** Excerpted data **
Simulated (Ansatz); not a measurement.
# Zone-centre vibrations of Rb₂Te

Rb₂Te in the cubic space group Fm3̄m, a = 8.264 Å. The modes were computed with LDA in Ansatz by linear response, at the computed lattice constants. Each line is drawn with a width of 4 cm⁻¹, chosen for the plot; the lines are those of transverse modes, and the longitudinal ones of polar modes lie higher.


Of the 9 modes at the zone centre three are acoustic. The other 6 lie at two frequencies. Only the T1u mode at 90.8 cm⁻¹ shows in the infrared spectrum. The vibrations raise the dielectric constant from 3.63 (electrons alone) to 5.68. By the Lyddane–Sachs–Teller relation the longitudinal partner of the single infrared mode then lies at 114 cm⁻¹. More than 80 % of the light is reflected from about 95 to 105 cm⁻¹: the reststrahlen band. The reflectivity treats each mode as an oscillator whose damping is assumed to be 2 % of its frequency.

** Requirement **
Above are the records. Copy the lines beginning at the one that has "# Zone-centre vibrations of Rb₂Te" and ending with the one that has "Rb₂Te in the", unchanged.

** Task answer **
# Zone-centre vibrations of Rb₂Te

Rb₂Te in the cubic space group Fm3̄m, a = 8.264 Å. The modes were computed with LDA in Ansatz by linear response, at the computed lattice constants. Each line is drawn with a width of 4 cm⁻¹, chosen for the plot; the lines are those of transverse modes, and the longitudinal ones of polar modes lie higher.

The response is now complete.